* **STUDY MATERIAL**:
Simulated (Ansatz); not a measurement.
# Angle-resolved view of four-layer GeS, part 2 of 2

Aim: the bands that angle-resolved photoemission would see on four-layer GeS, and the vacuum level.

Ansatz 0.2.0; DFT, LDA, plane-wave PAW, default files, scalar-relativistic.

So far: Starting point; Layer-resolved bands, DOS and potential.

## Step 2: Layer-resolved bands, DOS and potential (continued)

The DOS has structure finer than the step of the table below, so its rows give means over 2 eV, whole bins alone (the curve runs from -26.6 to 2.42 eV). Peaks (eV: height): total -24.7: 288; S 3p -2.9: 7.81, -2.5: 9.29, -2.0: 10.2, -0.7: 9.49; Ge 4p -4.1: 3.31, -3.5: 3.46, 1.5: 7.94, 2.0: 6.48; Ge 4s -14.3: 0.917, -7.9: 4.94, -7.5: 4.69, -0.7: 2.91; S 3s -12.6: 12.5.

* **ACTIVITY**:
What is needed is a verbatim copy of every line in the records above from the one containing "Ansatz 0.2.0; DFT, LDA, plane-wave" down to the one containing "## Step 2: Layer-resolved", both included, and nothing more.

* **TASK ANSWER**:
Ansatz 0.2.0; DFT, LDA, plane-wave PAW, default files, scalar-relativistic.

So far: Starting point; Layer-resolved bands, DOS and potential.

## Step 2: Layer-resolved bands, DOS and potential (continued)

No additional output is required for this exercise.